Transcribe the records below. Leave every word as it is.

═════ Supplied information ═════
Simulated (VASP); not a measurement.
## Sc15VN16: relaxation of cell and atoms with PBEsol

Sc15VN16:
═════

> _Answer box_
Simulated (VASP); not a measurement.
## Sc15VN16: relaxation of cell and atoms with PBEsol

Sc15VN16:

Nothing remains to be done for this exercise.